Extracted entries section start

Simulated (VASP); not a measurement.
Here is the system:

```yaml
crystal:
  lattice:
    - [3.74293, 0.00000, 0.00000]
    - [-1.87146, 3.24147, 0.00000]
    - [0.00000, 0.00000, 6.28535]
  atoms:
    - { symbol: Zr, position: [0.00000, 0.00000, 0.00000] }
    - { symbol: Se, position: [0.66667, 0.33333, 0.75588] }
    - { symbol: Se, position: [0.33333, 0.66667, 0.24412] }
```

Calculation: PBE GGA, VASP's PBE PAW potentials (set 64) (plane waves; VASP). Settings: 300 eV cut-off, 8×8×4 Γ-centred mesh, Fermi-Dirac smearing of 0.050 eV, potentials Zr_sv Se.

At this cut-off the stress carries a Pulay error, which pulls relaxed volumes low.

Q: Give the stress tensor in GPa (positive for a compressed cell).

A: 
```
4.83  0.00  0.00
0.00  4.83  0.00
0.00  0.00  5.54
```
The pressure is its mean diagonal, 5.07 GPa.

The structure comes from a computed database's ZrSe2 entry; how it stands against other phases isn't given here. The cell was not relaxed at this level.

Extracted entries section end

Assignment:
All of the entries must be written out exactly as they stand.

Response area:
Simulated (VASP); not a measurement.
Here is the system:

```yaml
crystal:
  lattice:
    - [3.74293, 0.00000, 0.00000]
    - [-1.87146, 3.24147, 0.00000]
    - [0.00000, 0.00000, 6.28535]
  atoms:
    - { symbol: Zr, position: [0.00000, 0.00000, 0.00000] }
    - { symbol: Se, position: [0.66667, 0.33333, 0.75588] }
    - { symbol: Se, position: [0.33333, 0.66667, 0.24412] }
```

Calculation: PBE GGA, VASP's PBE PAW potentials (set 64) (plane waves; VASP). Settings: 300 eV cut-off, 8×8×4 Γ-centred mesh, Fermi-Dirac smearing of 0.050 eV, potentials Zr_sv Se.

At this cut-off the stress carries a Pulay error, which pulls relaxed volumes low.

Q: Give the stress tensor in GPa (positive for a compressed cell).

A: 
```
4.83  0.00  0.00
0.00  4.83  0.00
0.00  0.00  5.54
```
The pressure is its mean diagonal, 5.07 GPa.

The structure comes from a computed database's ZrSe2 entry; how it stands against other phases isn't given here. The cell was not relaxed at this level.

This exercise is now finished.